-- Supplied data follows --
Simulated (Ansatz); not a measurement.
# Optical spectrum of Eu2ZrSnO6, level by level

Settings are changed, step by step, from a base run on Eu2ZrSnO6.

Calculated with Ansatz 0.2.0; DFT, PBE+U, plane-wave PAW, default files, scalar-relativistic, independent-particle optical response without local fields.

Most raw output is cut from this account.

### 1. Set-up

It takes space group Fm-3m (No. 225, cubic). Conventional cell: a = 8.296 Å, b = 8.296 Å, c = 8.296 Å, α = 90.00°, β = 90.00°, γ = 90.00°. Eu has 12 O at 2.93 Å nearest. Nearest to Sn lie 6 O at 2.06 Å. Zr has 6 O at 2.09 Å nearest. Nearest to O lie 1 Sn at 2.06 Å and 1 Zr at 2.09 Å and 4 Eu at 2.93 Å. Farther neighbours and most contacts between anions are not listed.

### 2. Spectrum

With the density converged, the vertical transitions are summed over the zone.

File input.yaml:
-- Supplied data concluded --

§ **Work item**
Beginning at the first line of the data above, retype each line until you reach the line containing "With the density", and include that one too. Add nothing else.

§ **Expected answer**
Simulated (Ansatz); not a measurement.
# Optical spectrum of Eu2ZrSnO6, level by level

Settings are changed, step by step, from a base run on Eu2ZrSnO6.

Calculated with Ansatz 0.2.0; DFT, PBE+U, plane-wave PAW, default files, scalar-relativistic, independent-particle optical response without local fields.

Most raw output is cut from this account.

### 1. Set-up

It takes space group Fm-3m (No. 225, cubic). Conventional cell: a = 8.296 Å, b = 8.296 Å, c = 8.296 Å, α = 90.00°, β = 90.00°, γ = 90.00°. Eu has 12 O at 2.93 Å nearest. Nearest to Sn lie 6 O at 2.06 Å. Zr has 6 O at 2.09 Å nearest. Nearest to O lie 1 Sn at 2.06 Å and 1 Zr at 2.09 Å and 4 Eu at 2.93 Å. Farther neighbours and most contacts between anions are not listed.

### 2. Spectrum

With the density converged, the vertical transitions are summed over the zone.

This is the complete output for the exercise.